** Given information follows **

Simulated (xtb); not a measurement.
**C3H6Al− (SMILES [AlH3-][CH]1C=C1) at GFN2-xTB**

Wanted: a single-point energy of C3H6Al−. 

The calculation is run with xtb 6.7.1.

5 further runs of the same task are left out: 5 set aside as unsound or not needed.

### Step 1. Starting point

** End of Given information **

Work instruction
Faithfully copy every entry, leaving nothing out.

Written solution
Simulated (xtb); not a measurement.
**C3H6Al− (SMILES [AlH3-][CH]1C=C1) at GFN2-xTB**

Wanted: a single-point energy of C3H6Al−. 

The calculation is run with xtb 6.7.1.

5 further runs of the same task are left out: 5 set aside as unsound or not needed.

### Step 1. Starting point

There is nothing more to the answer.